» **EXERCISE**:
Extract exactly those lines that lie between the start of the material and the line with "s | 1.05e-8 |", including both boundary lines and no others.

:: EXTRACTED INFORMATION ::

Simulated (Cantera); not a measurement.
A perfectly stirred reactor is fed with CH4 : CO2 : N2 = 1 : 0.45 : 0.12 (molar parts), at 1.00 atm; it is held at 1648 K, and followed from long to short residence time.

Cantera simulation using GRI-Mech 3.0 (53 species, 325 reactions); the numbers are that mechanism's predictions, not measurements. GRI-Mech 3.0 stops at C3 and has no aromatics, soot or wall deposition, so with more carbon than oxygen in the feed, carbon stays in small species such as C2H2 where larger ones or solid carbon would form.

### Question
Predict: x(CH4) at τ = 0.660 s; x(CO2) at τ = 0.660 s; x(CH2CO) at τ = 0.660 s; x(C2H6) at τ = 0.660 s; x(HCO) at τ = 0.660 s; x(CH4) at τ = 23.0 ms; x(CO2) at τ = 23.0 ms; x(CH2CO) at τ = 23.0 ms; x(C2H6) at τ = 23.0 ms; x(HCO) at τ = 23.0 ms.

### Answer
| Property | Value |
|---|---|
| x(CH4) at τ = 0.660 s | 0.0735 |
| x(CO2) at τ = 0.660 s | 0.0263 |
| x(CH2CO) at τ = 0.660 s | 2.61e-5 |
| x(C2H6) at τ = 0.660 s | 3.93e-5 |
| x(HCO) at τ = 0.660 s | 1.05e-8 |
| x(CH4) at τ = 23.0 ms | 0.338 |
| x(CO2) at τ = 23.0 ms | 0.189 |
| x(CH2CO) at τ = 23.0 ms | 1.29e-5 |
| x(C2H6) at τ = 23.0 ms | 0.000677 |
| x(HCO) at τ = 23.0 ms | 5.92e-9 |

:::

» **SOLUTION**:
Simulated (Cantera); not a measurement.
A perfectly stirred reactor is fed with CH4 : CO2 : N2 = 1 : 0.45 : 0.12 (molar parts), at 1.00 atm; it is held at 1648 K, and followed from long to short residence time.

Cantera simulation using GRI-Mech 3.0 (53 species, 325 reactions); the numbers are that mechanism's predictions, not measurements. GRI-Mech 3.0 stops at C3 and has no aromatics, soot or wall deposition, so with more carbon than oxygen in the feed, carbon stays in small species such as C2H2 where larger ones or solid carbon would form.

### Question
Predict: x(CH4) at τ = 0.660 s; x(CO2) at τ = 0.660 s; x(CH2CO) at τ = 0.660 s; x(C2H6) at τ = 0.660 s; x(HCO) at τ = 0.660 s; x(CH4) at τ = 23.0 ms; x(CO2) at τ = 23.0 ms; x(CH2CO) at τ = 23.0 ms; x(C2H6) at τ = 23.0 ms; x(HCO) at τ = 23.0 ms.

### Answer
| Property | Value |
|---|---|
| x(CH4) at τ = 0.660 s | 0.0735 |
| x(CO2) at τ = 0.660 s | 0.0263 |
| x(CH2CO) at τ = 0.660 s | 2.61e-5 |
| x(C2H6) at τ = 0.660 s | 3.93e-5 |
| x(HCO) at τ = 0.660 s | 1.05e-8 |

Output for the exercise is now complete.